**Supplied data**
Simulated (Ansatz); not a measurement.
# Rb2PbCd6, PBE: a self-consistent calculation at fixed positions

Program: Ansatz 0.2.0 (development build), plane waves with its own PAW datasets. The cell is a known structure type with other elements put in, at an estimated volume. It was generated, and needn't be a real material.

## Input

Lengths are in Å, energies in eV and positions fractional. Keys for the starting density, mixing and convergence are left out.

**Action item**
Exactly the lines from the start of the entries through the one bearing "# Rb2PbCd6, PBE: a" are to be output, with both ends included.

**Task result**
Simulated (Ansatz); not a measurement.
# Rb2PbCd6, PBE: a self-consistent calculation at fixed positions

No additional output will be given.